┌─ Information supplied

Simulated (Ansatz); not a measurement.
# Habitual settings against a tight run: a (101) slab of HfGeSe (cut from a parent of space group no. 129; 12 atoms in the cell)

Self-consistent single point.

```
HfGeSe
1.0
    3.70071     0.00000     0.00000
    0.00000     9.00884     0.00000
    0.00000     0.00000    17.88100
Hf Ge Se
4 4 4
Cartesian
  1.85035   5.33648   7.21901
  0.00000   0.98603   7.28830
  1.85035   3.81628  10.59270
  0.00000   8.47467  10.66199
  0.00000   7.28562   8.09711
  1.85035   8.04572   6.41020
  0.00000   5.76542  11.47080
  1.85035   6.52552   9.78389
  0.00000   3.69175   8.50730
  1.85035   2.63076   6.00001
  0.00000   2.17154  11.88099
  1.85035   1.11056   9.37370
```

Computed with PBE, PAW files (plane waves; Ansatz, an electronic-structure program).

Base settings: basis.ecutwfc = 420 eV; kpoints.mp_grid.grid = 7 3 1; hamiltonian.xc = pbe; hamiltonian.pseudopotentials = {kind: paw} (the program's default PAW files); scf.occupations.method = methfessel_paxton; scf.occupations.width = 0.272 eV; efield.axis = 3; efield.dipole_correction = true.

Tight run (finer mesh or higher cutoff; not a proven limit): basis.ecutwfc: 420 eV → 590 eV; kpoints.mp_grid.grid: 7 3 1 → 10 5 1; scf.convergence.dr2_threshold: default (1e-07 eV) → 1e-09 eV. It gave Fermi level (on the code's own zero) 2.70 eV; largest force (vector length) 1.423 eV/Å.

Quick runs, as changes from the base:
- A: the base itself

└─

■ Work item
Reproduce all of the listing, exactly as given.

■ Task solution
Simulated (Ansatz); not a measurement.
# Habitual settings against a tight run: a (101) slab of HfGeSe (cut from a parent of space group no. 129; 12 atoms in the cell)

Self-consistent single point.

```
HfGeSe
1.0
    3.70071     0.00000     0.00000
    0.00000     9.00884     0.00000
    0.00000     0.00000    17.88100
Hf Ge Se
4 4 4
Cartesian
  1.85035   5.33648   7.21901
  0.00000   0.98603   7.28830
  1.85035   3.81628  10.59270
  0.00000   8.47467  10.66199
  0.00000   7.28562   8.09711
  1.85035   8.04572   6.41020
  0.00000   5.76542  11.47080
  1.85035   6.52552   9.78389
  0.00000   3.69175   8.50730
  1.85035   2.63076   6.00001
  0.00000   2.17154  11.88099
  1.85035   1.11056   9.37370
```

Computed with PBE, PAW files (plane waves; Ansatz, an electronic-structure program).

Base settings: basis.ecutwfc = 420 eV; kpoints.mp_grid.grid = 7 3 1; hamiltonian.xc = pbe; hamiltonian.pseudopotentials = {kind: paw} (the program's default PAW files); scf.occupations.method = methfessel_paxton; scf.occupations.width = 0.272 eV; efield.axis = 3; efield.dipole_correction = true.

Tight run (finer mesh or higher cutoff; not a proven limit): basis.ecutwfc: 420 eV → 590 eV; kpoints.mp_grid.grid: 7 3 1 → 10 5 1; scf.convergence.dr2_threshold: default (1e-07 eV) → 1e-09 eV. It gave Fermi level (on the code's own zero) 2.70 eV; largest force (vector length) 1.423 eV/Å.

Quick runs, as changes from the base:
- A: the base itself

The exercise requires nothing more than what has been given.